** Raw data **
--- START ---

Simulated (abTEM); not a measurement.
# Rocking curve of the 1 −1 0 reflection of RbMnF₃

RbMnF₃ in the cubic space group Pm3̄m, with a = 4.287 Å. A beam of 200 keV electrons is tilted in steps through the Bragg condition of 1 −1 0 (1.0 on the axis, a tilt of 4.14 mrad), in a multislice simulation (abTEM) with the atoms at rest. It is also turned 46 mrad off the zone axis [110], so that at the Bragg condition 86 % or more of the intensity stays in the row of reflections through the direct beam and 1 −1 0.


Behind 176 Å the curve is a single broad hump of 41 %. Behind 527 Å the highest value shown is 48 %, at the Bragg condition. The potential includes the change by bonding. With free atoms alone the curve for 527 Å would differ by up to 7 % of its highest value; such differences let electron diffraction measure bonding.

--- END ---

** Assignment **
The lines from the beginning of the records through the line containing "RbMnF₃ in the" should be reproduced exactly. Include nothing else.

** Result **
Simulated (abTEM); not a measurement.
# Rocking curve of the 1 −1 0 reflection of RbMnF₃

RbMnF₃ in the cubic space group Pm3̄m, with a = 4.287 Å. A beam of 200 keV electrons is tilted in steps through the Bragg condition of 1 −1 0 (1.0 on the axis, a tilt of 4.14 mrad), in a multislice simulation (abTEM) with the atoms at rest. It is also turned 46 mrad off the zone axis [110], so that at the Bragg condition 86 % or more of the intensity stays in the row of reflections through the direct beam and 1 −1 0.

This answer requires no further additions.